→ **RECORD EXCERPTS**:
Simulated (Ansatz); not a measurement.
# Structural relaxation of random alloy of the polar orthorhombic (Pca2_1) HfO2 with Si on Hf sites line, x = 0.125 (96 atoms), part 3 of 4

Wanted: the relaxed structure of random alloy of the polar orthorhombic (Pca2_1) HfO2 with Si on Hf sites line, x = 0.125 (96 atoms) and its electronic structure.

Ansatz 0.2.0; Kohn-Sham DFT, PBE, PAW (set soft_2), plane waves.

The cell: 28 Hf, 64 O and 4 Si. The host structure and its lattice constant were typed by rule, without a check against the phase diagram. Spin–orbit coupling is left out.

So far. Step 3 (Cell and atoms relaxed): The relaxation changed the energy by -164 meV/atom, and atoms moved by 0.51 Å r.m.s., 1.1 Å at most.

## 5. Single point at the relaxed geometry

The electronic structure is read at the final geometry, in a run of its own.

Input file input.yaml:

→ **TASK ITEM**: Return each line above precisely as written.

→ **REPLY**:
Simulated (Ansatz); not a measurement.
# Structural relaxation of random alloy of the polar orthorhombic (Pca2_1) HfO2 with Si on Hf sites line, x = 0.125 (96 atoms), part 3 of 4

Wanted: the relaxed structure of random alloy of the polar orthorhombic (Pca2_1) HfO2 with Si on Hf sites line, x = 0.125 (96 atoms) and its electronic structure.

Ansatz 0.2.0; Kohn-Sham DFT, PBE, PAW (set soft_2), plane waves.

The cell: 28 Hf, 64 O and 4 Si. The host structure and its lattice constant were typed by rule, without a check against the phase diagram. Spin–orbit coupling is left out.

So far. Step 3 (Cell and atoms relaxed): The relaxation changed the energy by -164 meV/atom, and atoms moved by 0.51 Å r.m.s., 1.1 Å at most.

## 5. Single point at the relaxed geometry

The electronic structure is read at the final geometry, in a run of its own.

Input file input.yaml:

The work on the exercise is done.